(REQUIREMENT): Every line from the first in the listing below to the line containing "Method: DFT PBEsol, scalar-relativistic, plane" is to be repeated exactly, and no line past it.

____ DATA SUPPLIED
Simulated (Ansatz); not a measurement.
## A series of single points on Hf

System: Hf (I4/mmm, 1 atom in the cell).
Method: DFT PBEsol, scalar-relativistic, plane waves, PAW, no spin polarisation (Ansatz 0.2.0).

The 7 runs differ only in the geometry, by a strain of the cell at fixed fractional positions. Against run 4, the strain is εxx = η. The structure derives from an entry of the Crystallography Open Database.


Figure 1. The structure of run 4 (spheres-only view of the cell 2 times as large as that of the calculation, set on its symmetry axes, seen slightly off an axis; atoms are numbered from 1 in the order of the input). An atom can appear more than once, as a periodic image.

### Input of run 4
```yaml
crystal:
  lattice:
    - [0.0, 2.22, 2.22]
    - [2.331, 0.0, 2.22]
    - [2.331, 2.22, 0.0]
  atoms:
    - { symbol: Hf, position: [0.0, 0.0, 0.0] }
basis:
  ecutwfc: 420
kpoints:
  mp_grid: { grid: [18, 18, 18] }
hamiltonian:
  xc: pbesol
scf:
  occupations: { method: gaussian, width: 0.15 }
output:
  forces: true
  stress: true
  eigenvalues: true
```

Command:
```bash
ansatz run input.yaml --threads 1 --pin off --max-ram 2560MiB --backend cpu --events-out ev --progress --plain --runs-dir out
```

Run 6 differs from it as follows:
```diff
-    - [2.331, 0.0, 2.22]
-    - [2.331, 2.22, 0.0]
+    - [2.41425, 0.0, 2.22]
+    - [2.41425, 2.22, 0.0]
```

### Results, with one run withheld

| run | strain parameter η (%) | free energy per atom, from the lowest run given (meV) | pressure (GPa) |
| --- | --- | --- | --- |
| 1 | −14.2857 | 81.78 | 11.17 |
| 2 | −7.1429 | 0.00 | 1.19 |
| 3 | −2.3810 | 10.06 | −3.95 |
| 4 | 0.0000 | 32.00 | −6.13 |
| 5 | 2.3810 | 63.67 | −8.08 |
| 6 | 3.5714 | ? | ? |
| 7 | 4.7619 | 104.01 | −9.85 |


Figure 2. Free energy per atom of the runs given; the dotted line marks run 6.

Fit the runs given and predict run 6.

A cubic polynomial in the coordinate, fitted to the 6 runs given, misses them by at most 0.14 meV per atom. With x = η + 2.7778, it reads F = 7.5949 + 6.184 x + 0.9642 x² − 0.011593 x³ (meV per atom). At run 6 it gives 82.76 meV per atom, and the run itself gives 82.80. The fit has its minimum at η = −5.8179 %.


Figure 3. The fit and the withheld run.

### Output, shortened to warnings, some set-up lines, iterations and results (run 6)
________

(YOUR RESPONSE):
Simulated (Ansatz); not a measurement.
## A series of single points on Hf

System: Hf (I4/mmm, 1 atom in the cell).
Method: DFT PBEsol, scalar-relativistic, plane waves, PAW, no spin polarisation (Ansatz 0.2.0).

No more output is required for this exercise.